*** Provided material

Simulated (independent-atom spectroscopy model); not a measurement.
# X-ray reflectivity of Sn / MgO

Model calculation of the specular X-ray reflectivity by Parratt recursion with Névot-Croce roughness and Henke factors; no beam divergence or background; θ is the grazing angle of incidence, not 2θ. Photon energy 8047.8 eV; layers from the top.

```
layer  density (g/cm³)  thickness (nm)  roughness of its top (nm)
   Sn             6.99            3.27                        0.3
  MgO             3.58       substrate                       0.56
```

******

#### [Work item]
Keeping every line exactly as it is, retype the listing.

#### [Reply]
Simulated (independent-atom spectroscopy model); not a measurement.
# X-ray reflectivity of Sn / MgO

Model calculation of the specular X-ray reflectivity by Parratt recursion with Névot-Croce roughness and Henke factors; no beam divergence or background; θ is the grazing angle of incidence, not 2θ. Photon energy 8047.8 eV; layers from the top.

```
layer  density (g/cm³)  thickness (nm)  roughness of its top (nm)
   Sn             6.99            3.27                        0.3
  MgO             3.58       substrate                       0.56
```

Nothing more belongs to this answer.